Word for word, transcribe the material below from its first line to the line with "Program: Ansatz 0.2.0", both included.

☆ ☆ ☆
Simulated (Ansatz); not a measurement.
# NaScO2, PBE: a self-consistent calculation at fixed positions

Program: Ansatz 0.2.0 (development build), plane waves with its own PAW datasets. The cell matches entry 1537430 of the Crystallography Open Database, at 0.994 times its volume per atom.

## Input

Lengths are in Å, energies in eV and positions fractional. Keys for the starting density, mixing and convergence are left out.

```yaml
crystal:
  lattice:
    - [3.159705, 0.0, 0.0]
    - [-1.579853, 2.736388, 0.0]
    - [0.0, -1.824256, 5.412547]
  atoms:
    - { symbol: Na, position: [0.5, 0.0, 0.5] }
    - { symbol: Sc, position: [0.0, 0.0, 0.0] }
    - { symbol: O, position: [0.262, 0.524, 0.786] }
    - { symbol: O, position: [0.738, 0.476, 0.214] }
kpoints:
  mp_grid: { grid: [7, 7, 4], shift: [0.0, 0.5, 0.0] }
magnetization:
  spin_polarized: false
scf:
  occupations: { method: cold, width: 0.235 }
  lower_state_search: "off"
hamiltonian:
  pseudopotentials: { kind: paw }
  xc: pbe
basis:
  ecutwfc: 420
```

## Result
☆ ☆ ☆

Task answer =>
Simulated (Ansatz); not a measurement.
# NaScO2, PBE: a self-consistent calculation at fixed positions

Program: Ansatz 0.2.0 (development build), plane waves with its own PAW datasets. The cell matches entry 1537430 of the Crystallography Open Database, at 0.994 times its volume per atom.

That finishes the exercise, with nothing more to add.